**TASK ITEM:** In the listing below, find the line holding "All by GPAW, LDA, RPA, without" and the line holding "Solution. C (10.28), A". Write out those two lines and all lines between, exactly, and nothing more.

**LISTED RECORDS:**
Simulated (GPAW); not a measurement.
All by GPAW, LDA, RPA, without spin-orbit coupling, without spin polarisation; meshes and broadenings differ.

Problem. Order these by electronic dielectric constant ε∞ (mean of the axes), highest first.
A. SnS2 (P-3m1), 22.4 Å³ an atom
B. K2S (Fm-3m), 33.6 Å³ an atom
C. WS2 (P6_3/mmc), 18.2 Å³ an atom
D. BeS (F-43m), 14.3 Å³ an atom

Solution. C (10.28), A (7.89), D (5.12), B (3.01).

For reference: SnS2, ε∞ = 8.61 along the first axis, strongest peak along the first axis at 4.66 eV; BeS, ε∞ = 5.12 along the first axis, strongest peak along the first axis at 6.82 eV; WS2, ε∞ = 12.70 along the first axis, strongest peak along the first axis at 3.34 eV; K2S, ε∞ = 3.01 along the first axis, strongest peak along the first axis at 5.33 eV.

**ANSWER SPACE:**
All by GPAW, LDA, RPA, without spin-orbit coupling, without spin polarisation; meshes and broadenings differ.

Problem. Order these by electronic dielectric constant ε∞ (mean of the axes), highest first.
A. SnS2 (P-3m1), 22.4 Å³ an atom
B. K2S (Fm-3m), 33.6 Å³ an atom
C. WS2 (P6_3/mmc), 18.2 Å³ an atom
D. BeS (F-43m), 14.3 Å³ an atom

Solution. C (10.28), A (7.89), D (5.12), B (3.01).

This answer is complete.